Assignment: Take the data from its first line. Print each line exactly until the line containing "Attenuation lengths: 1.57" has been printed too.

Records supplied:
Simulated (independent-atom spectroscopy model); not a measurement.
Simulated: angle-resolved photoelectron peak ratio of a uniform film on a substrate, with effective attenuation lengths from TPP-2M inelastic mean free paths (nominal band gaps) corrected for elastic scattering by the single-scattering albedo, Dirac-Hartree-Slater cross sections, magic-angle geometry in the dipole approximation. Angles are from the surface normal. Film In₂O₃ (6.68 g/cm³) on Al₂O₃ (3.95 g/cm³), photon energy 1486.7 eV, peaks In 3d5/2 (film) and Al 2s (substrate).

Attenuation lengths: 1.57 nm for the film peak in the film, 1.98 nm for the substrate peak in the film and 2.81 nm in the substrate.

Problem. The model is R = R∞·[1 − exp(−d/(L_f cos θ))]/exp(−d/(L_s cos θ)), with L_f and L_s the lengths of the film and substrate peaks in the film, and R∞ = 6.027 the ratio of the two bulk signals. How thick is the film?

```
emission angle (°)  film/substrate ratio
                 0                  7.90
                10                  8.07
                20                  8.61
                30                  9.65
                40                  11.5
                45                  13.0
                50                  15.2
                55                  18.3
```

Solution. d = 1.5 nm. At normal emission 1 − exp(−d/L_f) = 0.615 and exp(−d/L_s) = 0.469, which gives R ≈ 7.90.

Expected answer:
Simulated (independent-atom spectroscopy model); not a measurement.
Simulated: angle-resolved photoelectron peak ratio of a uniform film on a substrate, with effective attenuation lengths from TPP-2M inelastic mean free paths (nominal band gaps) corrected for elastic scattering by the single-scattering albedo, Dirac-Hartree-Slater cross sections, magic-angle geometry in the dipole approximation. Angles are from the surface normal. Film In₂O₃ (6.68 g/cm³) on Al₂O₃ (3.95 g/cm³), photon energy 1486.7 eV, peaks In 3d5/2 (film) and Al 2s (substrate).

Attenuation lengths: 1.57 nm for the film peak in the film, 1.98 nm for the substrate peak in the film and 2.81 nm in the substrate.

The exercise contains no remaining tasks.